**Assignment:** Transcribe the listing below only from the line with "trial structure relaxed**" up to and including the line with "It takes space".

**Study material:**
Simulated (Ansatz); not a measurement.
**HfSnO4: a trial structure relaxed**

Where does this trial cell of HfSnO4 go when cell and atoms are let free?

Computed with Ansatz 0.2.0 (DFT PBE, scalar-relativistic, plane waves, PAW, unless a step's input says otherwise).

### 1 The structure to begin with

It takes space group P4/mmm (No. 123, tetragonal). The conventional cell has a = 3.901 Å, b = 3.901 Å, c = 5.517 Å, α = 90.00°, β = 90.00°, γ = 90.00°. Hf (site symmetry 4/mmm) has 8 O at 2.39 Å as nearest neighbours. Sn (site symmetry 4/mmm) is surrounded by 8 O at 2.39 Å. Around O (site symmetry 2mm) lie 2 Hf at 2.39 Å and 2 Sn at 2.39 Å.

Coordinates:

**Task response:**
**HfSnO4: a trial structure relaxed**

Where does this trial cell of HfSnO4 go when cell and atoms are let free?

Computed with Ansatz 0.2.0 (DFT PBE, scalar-relativistic, plane waves, PAW, unless a step's input says otherwise).

### 1 The structure to begin with

It takes space group P4/mmm (No. 123, tetragonal). The conventional cell has a = 3.901 Å, b = 3.901 Å, c = 5.517 Å, α = 90.00°, β = 90.00°, γ = 90.00°. Hf (site symmetry 4/mmm) has 8 O at 2.39 Å as nearest neighbours. Sn (site symmetry 4/mmm) is surrounded by 8 O at 2.39 Å. Around O (site symmetry 2mm) lie 2 Hf at 2.39 Å and 2 Sn at 2.39 Å.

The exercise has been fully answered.